* _Work instruction_
Everything from the first line of the entries through the line containing "Strains are applied" is to be retyped exactly, and nothing beyond it.

= Beginning of Section =

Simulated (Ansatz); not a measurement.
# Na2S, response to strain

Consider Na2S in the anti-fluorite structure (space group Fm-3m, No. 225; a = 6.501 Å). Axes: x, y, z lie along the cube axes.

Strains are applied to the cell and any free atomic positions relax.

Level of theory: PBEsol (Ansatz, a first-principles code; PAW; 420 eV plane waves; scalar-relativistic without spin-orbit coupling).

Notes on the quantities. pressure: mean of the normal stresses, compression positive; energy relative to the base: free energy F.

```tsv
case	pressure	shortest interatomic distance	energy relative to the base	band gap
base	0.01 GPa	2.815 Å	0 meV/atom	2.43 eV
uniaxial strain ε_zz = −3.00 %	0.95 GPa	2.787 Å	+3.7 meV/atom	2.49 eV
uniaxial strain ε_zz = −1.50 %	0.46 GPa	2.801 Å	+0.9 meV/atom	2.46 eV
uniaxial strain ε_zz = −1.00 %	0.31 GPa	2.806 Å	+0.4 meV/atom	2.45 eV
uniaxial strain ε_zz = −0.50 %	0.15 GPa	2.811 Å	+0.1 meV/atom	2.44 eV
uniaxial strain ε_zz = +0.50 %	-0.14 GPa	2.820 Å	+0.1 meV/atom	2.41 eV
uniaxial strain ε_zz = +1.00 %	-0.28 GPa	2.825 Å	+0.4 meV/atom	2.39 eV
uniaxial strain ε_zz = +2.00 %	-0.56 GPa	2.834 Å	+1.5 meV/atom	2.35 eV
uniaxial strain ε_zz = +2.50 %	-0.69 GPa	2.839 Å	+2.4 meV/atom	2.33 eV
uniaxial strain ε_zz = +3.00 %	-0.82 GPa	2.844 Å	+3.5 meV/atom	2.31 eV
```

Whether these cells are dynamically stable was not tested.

= End of Section =

* _Task result_
Simulated (Ansatz); not a measurement.
# Na2S, response to strain

Consider Na2S in the anti-fluorite structure (space group Fm-3m, No. 225; a = 6.501 Å). Axes: x, y, z lie along the cube axes.

Strains are applied to the cell and any free atomic positions relax.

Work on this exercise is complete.